Brief: Copy out the listing beneath, missing nothing.

Information shown:

•••••

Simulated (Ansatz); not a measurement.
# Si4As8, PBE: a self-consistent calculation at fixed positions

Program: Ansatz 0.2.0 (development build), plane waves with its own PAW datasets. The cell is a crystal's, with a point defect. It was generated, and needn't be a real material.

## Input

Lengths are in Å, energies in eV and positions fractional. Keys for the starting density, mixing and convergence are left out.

•••••

Task response:
Simulated (Ansatz); not a measurement.
# Si4As8, PBE: a self-consistent calculation at fixed positions

Program: Ansatz 0.2.0 (development build), plane waves with its own PAW datasets. The cell is a crystal's, with a point defect. It was generated, and needn't be a real material.

## Input

Lengths are in Å, energies in eV and positions fractional. Keys for the starting density, mixing and convergence are left out.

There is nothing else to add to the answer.